== Extracted records ==

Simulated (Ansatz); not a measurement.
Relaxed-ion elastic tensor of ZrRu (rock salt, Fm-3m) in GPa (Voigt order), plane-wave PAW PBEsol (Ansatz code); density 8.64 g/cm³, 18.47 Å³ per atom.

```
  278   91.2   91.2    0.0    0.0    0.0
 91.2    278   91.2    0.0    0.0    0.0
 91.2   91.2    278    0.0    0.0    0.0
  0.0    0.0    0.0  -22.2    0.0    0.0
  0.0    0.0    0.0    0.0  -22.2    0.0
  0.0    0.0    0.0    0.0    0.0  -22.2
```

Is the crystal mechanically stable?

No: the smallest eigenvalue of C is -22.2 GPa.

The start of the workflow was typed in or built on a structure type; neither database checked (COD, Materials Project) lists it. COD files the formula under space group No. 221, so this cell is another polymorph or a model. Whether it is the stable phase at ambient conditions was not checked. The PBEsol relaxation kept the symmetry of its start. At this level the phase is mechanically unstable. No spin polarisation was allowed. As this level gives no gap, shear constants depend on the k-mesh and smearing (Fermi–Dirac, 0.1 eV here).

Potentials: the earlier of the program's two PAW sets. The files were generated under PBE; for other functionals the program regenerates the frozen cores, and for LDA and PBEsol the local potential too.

===

Task item: Line by line, write out the records above exactly.

Answer space:
Simulated (Ansatz); not a measurement.
Relaxed-ion elastic tensor of ZrRu (rock salt, Fm-3m) in GPa (Voigt order), plane-wave PAW PBEsol (Ansatz code); density 8.64 g/cm³, 18.47 Å³ per atom.

```
  278   91.2   91.2    0.0    0.0    0.0
 91.2    278   91.2    0.0    0.0    0.0
 91.2   91.2    278    0.0    0.0    0.0
  0.0    0.0    0.0  -22.2    0.0    0.0
  0.0    0.0    0.0    0.0  -22.2    0.0
  0.0    0.0    0.0    0.0    0.0  -22.2
```

Is the crystal mechanically stable?

No: the smallest eigenvalue of C is -22.2 GPa.

The start of the workflow was typed in or built on a structure type; neither database checked (COD, Materials Project) lists it. COD files the formula under space group No. 221, so this cell is another polymorph or a model. Whether it is the stable phase at ambient conditions was not checked. The PBEsol relaxation kept the symmetry of its start. At this level the phase is mechanically unstable. No spin polarisation was allowed. As this level gives no gap, shear constants depend on the k-mesh and smearing (Fermi–Dirac, 0.1 eV here).

Potentials: the earlier of the program's two PAW sets. The files were generated under PBE; for other functionals the program regenerates the frozen cores, and for LDA and PBEsol the local potential too.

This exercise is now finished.